Work item =
Among the lines below, restate word for word only those from the line with "0.00, -0.01 |" through the line with "-0.04, -3.78 |", with both end lines kept.

Dataset =
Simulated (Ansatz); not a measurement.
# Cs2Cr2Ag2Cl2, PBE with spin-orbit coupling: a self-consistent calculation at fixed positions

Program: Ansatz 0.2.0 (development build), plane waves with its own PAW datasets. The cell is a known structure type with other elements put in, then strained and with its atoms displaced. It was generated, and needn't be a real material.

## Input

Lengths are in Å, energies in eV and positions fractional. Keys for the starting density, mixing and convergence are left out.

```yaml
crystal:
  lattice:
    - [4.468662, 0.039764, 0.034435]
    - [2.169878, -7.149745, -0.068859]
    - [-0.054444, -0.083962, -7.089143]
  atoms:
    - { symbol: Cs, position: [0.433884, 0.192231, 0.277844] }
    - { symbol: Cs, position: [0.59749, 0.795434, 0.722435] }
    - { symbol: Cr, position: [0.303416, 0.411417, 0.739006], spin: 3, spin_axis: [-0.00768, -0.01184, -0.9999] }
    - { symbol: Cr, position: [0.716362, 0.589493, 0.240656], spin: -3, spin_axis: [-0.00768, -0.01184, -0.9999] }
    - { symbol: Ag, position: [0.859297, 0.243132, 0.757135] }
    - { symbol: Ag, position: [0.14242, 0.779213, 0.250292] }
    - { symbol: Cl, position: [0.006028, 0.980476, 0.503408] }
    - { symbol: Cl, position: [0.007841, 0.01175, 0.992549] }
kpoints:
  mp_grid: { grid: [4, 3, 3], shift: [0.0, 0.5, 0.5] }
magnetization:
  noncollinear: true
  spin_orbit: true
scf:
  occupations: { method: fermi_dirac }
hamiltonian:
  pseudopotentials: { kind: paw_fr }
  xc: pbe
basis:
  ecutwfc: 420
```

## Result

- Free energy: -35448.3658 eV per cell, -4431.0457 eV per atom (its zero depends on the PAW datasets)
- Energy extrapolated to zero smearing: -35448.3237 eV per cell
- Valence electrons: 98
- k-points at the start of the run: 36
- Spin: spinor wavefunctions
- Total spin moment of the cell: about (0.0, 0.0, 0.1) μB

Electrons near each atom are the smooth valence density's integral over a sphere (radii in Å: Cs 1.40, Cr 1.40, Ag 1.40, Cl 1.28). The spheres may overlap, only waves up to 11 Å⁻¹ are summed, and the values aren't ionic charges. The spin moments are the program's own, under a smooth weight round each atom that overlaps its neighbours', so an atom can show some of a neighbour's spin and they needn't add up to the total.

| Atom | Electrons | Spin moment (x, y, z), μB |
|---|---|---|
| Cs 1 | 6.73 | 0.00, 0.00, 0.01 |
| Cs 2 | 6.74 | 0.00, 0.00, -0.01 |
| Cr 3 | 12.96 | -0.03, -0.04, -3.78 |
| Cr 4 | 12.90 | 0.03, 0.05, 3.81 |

Result =
| Cs 2 | 6.74 | 0.00, 0.00, -0.01 |
| Cr 3 | 12.96 | -0.03, -0.04, -3.78 |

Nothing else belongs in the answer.